---------- Excerpted data

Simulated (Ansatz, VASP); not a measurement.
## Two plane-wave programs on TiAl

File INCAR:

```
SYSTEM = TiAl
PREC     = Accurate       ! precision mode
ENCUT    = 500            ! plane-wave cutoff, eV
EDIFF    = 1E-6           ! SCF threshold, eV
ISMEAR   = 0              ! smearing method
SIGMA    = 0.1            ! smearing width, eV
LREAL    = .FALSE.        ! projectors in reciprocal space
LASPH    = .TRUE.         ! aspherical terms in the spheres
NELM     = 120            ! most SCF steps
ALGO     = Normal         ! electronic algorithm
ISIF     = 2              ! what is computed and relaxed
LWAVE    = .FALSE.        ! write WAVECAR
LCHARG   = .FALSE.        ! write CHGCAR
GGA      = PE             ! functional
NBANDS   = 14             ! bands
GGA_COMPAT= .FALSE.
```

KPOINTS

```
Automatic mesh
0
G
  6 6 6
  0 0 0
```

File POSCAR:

--------------------

> [Work item]:
Word for word, print every line above.

> [Response box]:
Simulated (Ansatz, VASP); not a measurement.
## Two plane-wave programs on TiAl

File INCAR:

```
SYSTEM = TiAl
PREC     = Accurate       ! precision mode
ENCUT    = 500            ! plane-wave cutoff, eV
EDIFF    = 1E-6           ! SCF threshold, eV
ISMEAR   = 0              ! smearing method
SIGMA    = 0.1            ! smearing width, eV
LREAL    = .FALSE.        ! projectors in reciprocal space
LASPH    = .TRUE.         ! aspherical terms in the spheres
NELM     = 120            ! most SCF steps
ALGO     = Normal         ! electronic algorithm
ISIF     = 2              ! what is computed and relaxed
LWAVE    = .FALSE.        ! write WAVECAR
LCHARG   = .FALSE.        ! write CHGCAR
GGA      = PE             ! functional
NBANDS   = 14             ! bands
GGA_COMPAT= .FALSE.
```

KPOINTS

```
Automatic mesh
0
G
  6 6 6
  0 0 0
```

File POSCAR:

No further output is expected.